EXERCISE: Nothing beyond the line containing "The starting cell" should be printed; print each line exactly from the first line of the listing below through it.

PROVIDED DATA:
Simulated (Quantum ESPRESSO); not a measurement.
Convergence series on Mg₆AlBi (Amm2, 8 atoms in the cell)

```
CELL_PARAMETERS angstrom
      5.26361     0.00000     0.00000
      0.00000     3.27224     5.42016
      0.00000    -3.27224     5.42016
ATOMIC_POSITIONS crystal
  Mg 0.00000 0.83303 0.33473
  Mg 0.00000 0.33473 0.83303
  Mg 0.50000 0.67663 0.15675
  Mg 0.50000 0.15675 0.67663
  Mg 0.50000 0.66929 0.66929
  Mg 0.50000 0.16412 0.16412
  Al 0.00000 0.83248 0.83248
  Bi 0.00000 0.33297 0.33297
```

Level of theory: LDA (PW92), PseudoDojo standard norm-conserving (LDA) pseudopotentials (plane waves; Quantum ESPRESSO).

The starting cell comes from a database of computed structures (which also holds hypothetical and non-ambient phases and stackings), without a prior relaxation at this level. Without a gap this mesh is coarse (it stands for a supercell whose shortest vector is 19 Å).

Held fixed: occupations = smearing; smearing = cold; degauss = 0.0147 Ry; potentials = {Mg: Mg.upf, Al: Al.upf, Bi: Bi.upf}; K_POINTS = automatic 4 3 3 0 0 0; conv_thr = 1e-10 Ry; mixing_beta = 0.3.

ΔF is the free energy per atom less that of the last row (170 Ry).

ANSWER AREA:
Simulated (Quantum ESPRESSO); not a measurement.
Convergence series on Mg₆AlBi (Amm2, 8 atoms in the cell)

```
CELL_PARAMETERS angstrom
      5.26361     0.00000     0.00000
      0.00000     3.27224     5.42016
      0.00000    -3.27224     5.42016
ATOMIC_POSITIONS crystal
  Mg 0.00000 0.83303 0.33473
  Mg 0.00000 0.33473 0.83303
  Mg 0.50000 0.67663 0.15675
  Mg 0.50000 0.15675 0.67663
  Mg 0.50000 0.66929 0.66929
  Mg 0.50000 0.16412 0.16412
  Al 0.00000 0.83248 0.83248
  Bi 0.00000 0.33297 0.33297
```

Level of theory: LDA (PW92), PseudoDojo standard norm-conserving (LDA) pseudopotentials (plane waves; Quantum ESPRESSO).

The starting cell comes from a database of computed structures (which also holds hypothetical and non-ambient phases and stackings), without a prior relaxation at this level. Without a gap this mesh is coarse (it stands for a supercell whose shortest vector is 19 Å).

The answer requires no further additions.